SUPPLIED INFORMATION =
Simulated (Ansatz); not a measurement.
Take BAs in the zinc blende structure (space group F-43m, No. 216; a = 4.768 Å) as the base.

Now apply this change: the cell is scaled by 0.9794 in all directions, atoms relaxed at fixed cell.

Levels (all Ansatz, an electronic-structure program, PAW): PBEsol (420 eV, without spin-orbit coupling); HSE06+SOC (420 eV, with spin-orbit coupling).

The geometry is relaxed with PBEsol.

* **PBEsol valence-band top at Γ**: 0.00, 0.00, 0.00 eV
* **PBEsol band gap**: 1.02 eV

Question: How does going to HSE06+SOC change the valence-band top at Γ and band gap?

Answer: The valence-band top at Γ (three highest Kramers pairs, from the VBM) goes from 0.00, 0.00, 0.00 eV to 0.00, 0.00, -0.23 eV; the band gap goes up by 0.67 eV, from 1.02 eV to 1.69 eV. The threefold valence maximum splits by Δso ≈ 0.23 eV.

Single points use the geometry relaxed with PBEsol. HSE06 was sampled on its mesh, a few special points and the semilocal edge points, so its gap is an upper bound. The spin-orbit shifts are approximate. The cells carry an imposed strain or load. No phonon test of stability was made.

ACTION ITEM = Starting at the first line of the listing, retype every line up to and including the one with "Now apply this".

WRITTEN RESPONSE =
Simulated (Ansatz); not a measurement.
Take BAs in the zinc blende structure (space group F-43m, No. 216; a = 4.768 Å) as the base.

Now apply this change: the cell is scaled by 0.9794 in all directions, atoms relaxed at fixed cell.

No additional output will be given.